◆ Data supplied
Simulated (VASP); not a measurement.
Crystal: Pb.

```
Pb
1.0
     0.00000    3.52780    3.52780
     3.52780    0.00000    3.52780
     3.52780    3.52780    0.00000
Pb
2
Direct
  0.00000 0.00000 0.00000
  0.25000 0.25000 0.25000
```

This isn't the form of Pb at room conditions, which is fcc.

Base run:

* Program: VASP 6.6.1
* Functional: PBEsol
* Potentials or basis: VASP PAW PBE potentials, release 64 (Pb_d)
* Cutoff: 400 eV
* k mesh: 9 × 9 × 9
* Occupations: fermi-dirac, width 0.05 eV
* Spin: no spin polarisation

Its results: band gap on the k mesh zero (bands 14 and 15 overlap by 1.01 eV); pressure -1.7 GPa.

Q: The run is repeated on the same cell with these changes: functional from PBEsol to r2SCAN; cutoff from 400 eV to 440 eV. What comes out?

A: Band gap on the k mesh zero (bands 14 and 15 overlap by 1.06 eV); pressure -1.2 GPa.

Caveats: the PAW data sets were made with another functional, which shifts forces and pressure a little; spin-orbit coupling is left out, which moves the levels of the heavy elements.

◆ Brief
Give every entry in the listing above again, exactly as written.

◆ Response area
Simulated (VASP); not a measurement.
Crystal: Pb.

```
Pb
1.0
     0.00000    3.52780    3.52780
     3.52780    0.00000    3.52780
     3.52780    3.52780    0.00000
Pb
2
Direct
  0.00000 0.00000 0.00000
  0.25000 0.25000 0.25000
```

This isn't the form of Pb at room conditions, which is fcc.

Base run:

* Program: VASP 6.6.1
* Functional: PBEsol
* Potentials or basis: VASP PAW PBE potentials, release 64 (Pb_d)
* Cutoff: 400 eV
* k mesh: 9 × 9 × 9
* Occupations: fermi-dirac, width 0.05 eV
* Spin: no spin polarisation

Its results: band gap on the k mesh zero (bands 14 and 15 overlap by 1.01 eV); pressure -1.7 GPa.

Q: The run is repeated on the same cell with these changes: functional from PBEsol to r2SCAN; cutoff from 400 eV to 440 eV. What comes out?

A: Band gap on the k mesh zero (bands 14 and 15 overlap by 1.06 eV); pressure -1.2 GPa.

Caveats: the PAW data sets were made with another functional, which shifts forces and pressure a little; spin-orbit coupling is left out, which moves the levels of the heavy elements.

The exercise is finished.